> **Work item**: I need the lines below from the one with "All numbers below" down to the one with "### Put them" reproduced exactly, both ends included, and nothing else.

> **Extracted data**:
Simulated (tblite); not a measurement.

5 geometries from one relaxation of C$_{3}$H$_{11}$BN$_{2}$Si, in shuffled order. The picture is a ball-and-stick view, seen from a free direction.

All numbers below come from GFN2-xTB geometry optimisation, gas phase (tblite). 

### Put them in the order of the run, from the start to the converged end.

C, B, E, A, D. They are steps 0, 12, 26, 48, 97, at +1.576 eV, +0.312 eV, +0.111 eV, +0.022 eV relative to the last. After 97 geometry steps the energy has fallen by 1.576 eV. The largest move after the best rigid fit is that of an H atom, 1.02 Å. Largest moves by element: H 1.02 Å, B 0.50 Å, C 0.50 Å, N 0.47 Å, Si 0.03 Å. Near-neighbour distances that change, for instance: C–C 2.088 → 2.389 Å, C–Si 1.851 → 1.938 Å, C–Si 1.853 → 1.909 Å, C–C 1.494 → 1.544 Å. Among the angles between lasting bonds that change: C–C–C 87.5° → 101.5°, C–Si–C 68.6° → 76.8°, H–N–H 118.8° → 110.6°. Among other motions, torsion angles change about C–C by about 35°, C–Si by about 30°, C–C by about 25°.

> **Exercise answer**:
All numbers below come from GFN2-xTB geometry optimisation, gas phase (tblite). 

### Put them in the order of the run, from the start to the converged end.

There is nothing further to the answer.